##############################

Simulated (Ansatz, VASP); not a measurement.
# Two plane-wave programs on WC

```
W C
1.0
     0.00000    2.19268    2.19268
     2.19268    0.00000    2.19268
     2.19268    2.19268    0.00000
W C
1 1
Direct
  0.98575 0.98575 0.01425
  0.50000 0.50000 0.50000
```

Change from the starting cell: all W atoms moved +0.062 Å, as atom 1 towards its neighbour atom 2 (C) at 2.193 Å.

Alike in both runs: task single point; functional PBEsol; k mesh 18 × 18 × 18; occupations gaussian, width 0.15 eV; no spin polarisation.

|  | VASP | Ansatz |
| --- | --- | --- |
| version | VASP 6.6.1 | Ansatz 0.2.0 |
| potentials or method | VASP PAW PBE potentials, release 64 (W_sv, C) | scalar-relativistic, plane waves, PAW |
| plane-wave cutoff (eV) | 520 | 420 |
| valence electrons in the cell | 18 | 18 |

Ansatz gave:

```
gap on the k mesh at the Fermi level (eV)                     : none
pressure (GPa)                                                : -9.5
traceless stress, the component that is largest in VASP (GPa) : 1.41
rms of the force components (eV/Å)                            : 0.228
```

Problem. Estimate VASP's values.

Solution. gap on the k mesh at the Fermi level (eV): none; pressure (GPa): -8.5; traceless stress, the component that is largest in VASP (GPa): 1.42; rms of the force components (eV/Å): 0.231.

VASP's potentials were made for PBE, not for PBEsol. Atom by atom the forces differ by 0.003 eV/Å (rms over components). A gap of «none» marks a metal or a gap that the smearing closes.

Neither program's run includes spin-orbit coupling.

##############################

▶ [Exercise] Will you return exactly the lines above from the one with "# Two plane-wave programs on WC" down to the one with "VASP's potentials were", counting both as part of the range?

▶ [Written answer]
# Two plane-wave programs on WC

```
W C
1.0
     0.00000    2.19268    2.19268
     2.19268    0.00000    2.19268
     2.19268    2.19268    0.00000
W C
1 1
Direct
  0.98575 0.98575 0.01425
  0.50000 0.50000 0.50000
```

Change from the starting cell: all W atoms moved +0.062 Å, as atom 1 towards its neighbour atom 2 (C) at 2.193 Å.

Alike in both runs: task single point; functional PBEsol; k mesh 18 × 18 × 18; occupations gaussian, width 0.15 eV; no spin polarisation.

|  | VASP | Ansatz |
| --- | --- | --- |
| version | VASP 6.6.1 | Ansatz 0.2.0 |
| potentials or method | VASP PAW PBE potentials, release 64 (W_sv, C) | scalar-relativistic, plane waves, PAW |
| plane-wave cutoff (eV) | 520 | 420 |
| valence electrons in the cell | 18 | 18 |

Ansatz gave:

```
gap on the k mesh at the Fermi level (eV)                     : none
pressure (GPa)                                                : -9.5
traceless stress, the component that is largest in VASP (GPa) : 1.41
rms of the force components (eV/Å)                            : 0.228
```

Problem. Estimate VASP's values.

Solution. gap on the k mesh at the Fermi level (eV): none; pressure (GPa): -8.5; traceless stress, the component that is largest in VASP (GPa): 1.42; rms of the force components (eV/Å): 0.231.

VASP's potentials were made for PBE, not for PBEsol. Atom by atom the forces differ by 0.003 eV/Å (rms over components). A gap of «none» marks a metal or a gap that the smearing closes.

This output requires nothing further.